▸ **BRIEF**: Return, exactly and in full, the lines of the records below starting at the one with "Figure. LuZn. Isosurface" and ending at the one with "Q: What does", and no other lines.

BEGIN DATA FOR ANALYSIS

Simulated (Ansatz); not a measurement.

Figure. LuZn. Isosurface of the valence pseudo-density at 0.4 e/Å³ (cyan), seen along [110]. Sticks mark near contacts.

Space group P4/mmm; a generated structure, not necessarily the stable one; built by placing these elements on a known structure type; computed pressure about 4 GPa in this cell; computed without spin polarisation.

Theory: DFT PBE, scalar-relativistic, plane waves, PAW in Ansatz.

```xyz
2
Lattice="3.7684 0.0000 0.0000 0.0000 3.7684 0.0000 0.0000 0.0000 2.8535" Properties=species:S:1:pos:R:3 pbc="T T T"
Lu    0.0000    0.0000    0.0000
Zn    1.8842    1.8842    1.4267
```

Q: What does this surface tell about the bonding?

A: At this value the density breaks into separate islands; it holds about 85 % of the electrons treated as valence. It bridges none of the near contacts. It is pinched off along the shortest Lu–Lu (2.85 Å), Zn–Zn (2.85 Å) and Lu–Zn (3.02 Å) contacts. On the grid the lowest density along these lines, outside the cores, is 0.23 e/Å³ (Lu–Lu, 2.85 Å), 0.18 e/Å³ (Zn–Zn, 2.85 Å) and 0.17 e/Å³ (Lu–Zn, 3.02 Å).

END DATA FOR ANALYSIS

▸ **WRITTEN SOLUTION**:
Figure. LuZn. Isosurface of the valence pseudo-density at 0.4 e/Å³ (cyan), seen along [110]. Sticks mark near contacts.

Space group P4/mmm; a generated structure, not necessarily the stable one; built by placing these elements on a known structure type; computed pressure about 4 GPa in this cell; computed without spin polarisation.

Theory: DFT PBE, scalar-relativistic, plane waves, PAW in Ansatz.

```xyz
2
Lattice="3.7684 0.0000 0.0000 0.0000 3.7684 0.0000 0.0000 0.0000 2.8535" Properties=species:S:1:pos:R:3 pbc="T T T"
Lu    0.0000    0.0000    0.0000
Zn    1.8842    1.8842    1.4267
```

Q: What does this surface tell about the bonding?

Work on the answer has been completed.